**Work request:** The answer is a stretch of the material below, returned exactly: the line containing "Second run. The", the line containing "0.67 | +0.29 |", and all lines between.

**Information supplied:**
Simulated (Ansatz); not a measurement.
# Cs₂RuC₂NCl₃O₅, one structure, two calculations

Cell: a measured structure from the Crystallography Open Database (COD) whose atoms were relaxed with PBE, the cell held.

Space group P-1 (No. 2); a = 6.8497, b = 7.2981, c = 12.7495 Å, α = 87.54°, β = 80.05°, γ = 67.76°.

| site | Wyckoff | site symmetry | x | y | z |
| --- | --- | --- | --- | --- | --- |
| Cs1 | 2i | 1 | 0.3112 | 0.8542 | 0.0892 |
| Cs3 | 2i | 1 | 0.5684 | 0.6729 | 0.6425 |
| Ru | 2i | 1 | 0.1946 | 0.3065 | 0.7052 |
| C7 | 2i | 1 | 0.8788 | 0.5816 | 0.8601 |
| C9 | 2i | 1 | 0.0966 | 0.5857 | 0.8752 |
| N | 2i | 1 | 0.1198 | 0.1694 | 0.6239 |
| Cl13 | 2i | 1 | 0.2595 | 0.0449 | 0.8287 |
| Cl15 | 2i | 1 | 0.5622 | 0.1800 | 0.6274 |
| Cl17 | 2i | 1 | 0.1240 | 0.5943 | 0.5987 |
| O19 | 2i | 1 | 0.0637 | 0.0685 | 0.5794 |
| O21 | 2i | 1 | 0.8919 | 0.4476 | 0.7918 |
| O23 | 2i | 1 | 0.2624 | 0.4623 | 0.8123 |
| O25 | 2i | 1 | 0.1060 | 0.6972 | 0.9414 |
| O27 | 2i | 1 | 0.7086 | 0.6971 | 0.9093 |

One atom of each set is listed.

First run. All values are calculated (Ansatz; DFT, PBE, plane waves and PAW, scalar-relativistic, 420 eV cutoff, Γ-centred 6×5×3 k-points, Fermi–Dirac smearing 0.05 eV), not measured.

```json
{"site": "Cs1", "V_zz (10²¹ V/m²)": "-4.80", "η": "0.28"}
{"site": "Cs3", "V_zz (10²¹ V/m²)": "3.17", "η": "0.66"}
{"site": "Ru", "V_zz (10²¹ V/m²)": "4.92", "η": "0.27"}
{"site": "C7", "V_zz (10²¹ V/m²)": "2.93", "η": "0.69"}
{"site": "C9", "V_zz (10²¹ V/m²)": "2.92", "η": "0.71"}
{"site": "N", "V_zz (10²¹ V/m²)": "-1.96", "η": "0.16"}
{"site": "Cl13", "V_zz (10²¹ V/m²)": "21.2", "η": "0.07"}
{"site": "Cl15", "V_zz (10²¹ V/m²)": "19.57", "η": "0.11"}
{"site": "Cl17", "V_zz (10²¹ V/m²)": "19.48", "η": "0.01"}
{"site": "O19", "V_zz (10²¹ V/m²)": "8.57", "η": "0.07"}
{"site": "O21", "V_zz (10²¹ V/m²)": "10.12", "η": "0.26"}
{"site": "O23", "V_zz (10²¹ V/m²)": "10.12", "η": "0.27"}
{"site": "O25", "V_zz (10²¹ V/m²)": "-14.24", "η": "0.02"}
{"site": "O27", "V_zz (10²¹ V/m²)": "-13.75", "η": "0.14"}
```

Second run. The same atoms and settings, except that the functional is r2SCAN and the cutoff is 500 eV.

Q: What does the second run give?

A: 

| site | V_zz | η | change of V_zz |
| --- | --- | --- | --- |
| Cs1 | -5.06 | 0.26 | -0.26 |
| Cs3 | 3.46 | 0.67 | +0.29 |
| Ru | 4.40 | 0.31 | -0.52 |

**Solution:**
Second run. The same atoms and settings, except that the functional is r2SCAN and the cutoff is 500 eV.

Q: What does the second run give?

A: 

| site | V_zz | η | change of V_zz |
| --- | --- | --- | --- |
| Cs1 | -5.06 | 0.26 | -0.26 |
| Cs3 | 3.46 | 0.67 | +0.29 |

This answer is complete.